········

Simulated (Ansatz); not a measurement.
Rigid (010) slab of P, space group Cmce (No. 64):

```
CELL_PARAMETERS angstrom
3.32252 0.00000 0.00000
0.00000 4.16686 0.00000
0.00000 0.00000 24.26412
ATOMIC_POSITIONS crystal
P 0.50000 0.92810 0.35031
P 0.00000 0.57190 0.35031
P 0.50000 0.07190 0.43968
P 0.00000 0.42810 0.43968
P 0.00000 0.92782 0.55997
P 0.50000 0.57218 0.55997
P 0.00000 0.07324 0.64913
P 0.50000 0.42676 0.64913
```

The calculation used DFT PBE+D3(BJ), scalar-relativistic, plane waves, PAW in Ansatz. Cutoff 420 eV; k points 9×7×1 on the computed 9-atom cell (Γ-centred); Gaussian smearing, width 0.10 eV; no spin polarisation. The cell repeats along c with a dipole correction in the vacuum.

········

▶ **Work order**:
Could you reproduce all of the material above, exactly as it reads?

▶ **Task solution**:
Simulated (Ansatz); not a measurement.
Rigid (010) slab of P, space group Cmce (No. 64):

```
CELL_PARAMETERS angstrom
3.32252 0.00000 0.00000
0.00000 4.16686 0.00000
0.00000 0.00000 24.26412
ATOMIC_POSITIONS crystal
P 0.50000 0.92810 0.35031
P 0.00000 0.57190 0.35031
P 0.50000 0.07190 0.43968
P 0.00000 0.42810 0.43968
P 0.00000 0.92782 0.55997
P 0.50000 0.57218 0.55997
P 0.00000 0.07324 0.64913
P 0.50000 0.42676 0.64913
```

The calculation used DFT PBE+D3(BJ), scalar-relativistic, plane waves, PAW in Ansatz. Cutoff 420 eV; k points 9×7×1 on the computed 9-atom cell (Γ-centred); Gaussian smearing, width 0.10 eV; no spin polarisation. The cell repeats along c with a dipole correction in the vacuum.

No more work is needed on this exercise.